## Record extracts
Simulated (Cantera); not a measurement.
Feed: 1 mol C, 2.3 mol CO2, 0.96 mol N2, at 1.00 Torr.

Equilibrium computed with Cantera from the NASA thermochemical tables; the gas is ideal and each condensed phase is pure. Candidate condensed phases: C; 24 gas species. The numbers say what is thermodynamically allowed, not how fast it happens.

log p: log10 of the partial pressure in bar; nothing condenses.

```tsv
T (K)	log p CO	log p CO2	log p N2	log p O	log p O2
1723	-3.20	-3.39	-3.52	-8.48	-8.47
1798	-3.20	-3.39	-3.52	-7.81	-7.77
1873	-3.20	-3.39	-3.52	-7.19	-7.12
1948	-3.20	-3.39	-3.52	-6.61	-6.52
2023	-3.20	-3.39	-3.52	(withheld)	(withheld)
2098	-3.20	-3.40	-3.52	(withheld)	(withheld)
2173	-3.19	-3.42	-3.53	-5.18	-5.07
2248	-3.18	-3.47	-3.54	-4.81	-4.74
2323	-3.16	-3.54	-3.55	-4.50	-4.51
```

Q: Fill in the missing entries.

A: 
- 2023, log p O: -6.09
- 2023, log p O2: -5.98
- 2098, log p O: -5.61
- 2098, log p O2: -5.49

## Required action
Starting at the first line of the records, print each line exactly, stopping after the line that contains "- 2098, log p O: -5.61".

## Your solution
Simulated (Cantera); not a measurement.
Feed: 1 mol C, 2.3 mol CO2, 0.96 mol N2, at 1.00 Torr.

Equilibrium computed with Cantera from the NASA thermochemical tables; the gas is ideal and each condensed phase is pure. Candidate condensed phases: C; 24 gas species. The numbers say what is thermodynamically allowed, not how fast it happens.

log p: log10 of the partial pressure in bar; nothing condenses.

```tsv
T (K)	log p CO	log p CO2	log p N2	log p O	log p O2
1723	-3.20	-3.39	-3.52	-8.48	-8.47
1798	-3.20	-3.39	-3.52	-7.81	-7.77
1873	-3.20	-3.39	-3.52	-7.19	-7.12
1948	-3.20	-3.39	-3.52	-6.61	-6.52
2023	-3.20	-3.39	-3.52	(withheld)	(withheld)
2098	-3.20	-3.40	-3.52	(withheld)	(withheld)
2173	-3.19	-3.42	-3.53	-5.18	-5.07
2248	-3.18	-3.47	-3.54	-4.81	-4.74
2323	-3.16	-3.54	-3.55	-4.50	-4.51
```

Q: Fill in the missing entries.

A: 
- 2023, log p O: -6.09
- 2023, log p O2: -5.98
- 2098, log p O: -5.61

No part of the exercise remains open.